Material shown Start Marker
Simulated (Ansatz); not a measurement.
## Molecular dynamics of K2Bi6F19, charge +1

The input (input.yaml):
Material shown End Marker

**Assignment**
Every record above is to be transcribed exactly as written.

**Response**
Simulated (Ansatz); not a measurement.
## Molecular dynamics of K2Bi6F19, charge +1

The input (input.yaml):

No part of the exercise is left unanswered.